◆ Source data:
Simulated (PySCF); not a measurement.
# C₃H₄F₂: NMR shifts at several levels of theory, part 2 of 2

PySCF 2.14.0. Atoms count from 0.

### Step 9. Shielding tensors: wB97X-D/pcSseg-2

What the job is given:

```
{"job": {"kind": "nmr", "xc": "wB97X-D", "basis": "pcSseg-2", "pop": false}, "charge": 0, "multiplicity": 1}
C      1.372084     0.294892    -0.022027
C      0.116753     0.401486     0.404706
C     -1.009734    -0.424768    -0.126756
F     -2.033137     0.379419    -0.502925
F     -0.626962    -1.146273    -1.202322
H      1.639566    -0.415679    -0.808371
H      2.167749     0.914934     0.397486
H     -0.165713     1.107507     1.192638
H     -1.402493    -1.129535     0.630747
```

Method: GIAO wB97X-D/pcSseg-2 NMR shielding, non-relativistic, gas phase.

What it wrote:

◆ Work instruction: Write out, unaltered, the lines from the opening of the listing through the line that includes "Method: GIAO wB97X-D/pcSseg-2".

◆ Response:
Simulated (PySCF); not a measurement.
# C₃H₄F₂: NMR shifts at several levels of theory, part 2 of 2

PySCF 2.14.0. Atoms count from 0.

### Step 9. Shielding tensors: wB97X-D/pcSseg-2

What the job is given:

```
{"job": {"kind": "nmr", "xc": "wB97X-D", "basis": "pcSseg-2", "pop": false}, "charge": 0, "multiplicity": 1}
C      1.372084     0.294892    -0.022027
C      0.116753     0.401486     0.404706
C     -1.009734    -0.424768    -0.126756
F     -2.033137     0.379419    -0.502925
F     -0.626962    -1.146273    -1.202322
H      1.639566    -0.415679    -0.808371
H      2.167749     0.914934     0.397486
H     -0.165713     1.107507     1.192638
H     -1.402493    -1.129535     0.630747
```

Method: GIAO wB97X-D/pcSseg-2 NMR shielding, non-relativistic, gas phase.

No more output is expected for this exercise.